▶ Work request
Exact repetition of the whole listing is what this exercise asks for.

▶ Dataset content
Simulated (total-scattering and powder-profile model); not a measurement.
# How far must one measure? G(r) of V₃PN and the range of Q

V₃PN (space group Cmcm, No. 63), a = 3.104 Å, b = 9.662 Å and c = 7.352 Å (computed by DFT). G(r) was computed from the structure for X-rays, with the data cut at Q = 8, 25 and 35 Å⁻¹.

▶ Expected answer
Simulated (total-scattering and powder-profile model); not a measurement.
# How far must one measure? G(r) of V₃PN and the range of Q

V₃PN (space group Cmcm, No. 63), a = 3.104 Å, b = 9.662 Å and c = 7.352 Å (computed by DFT). G(r) was computed from the structure for X-rays, with the data cut at Q = 8, 25 and 35 Å⁻¹.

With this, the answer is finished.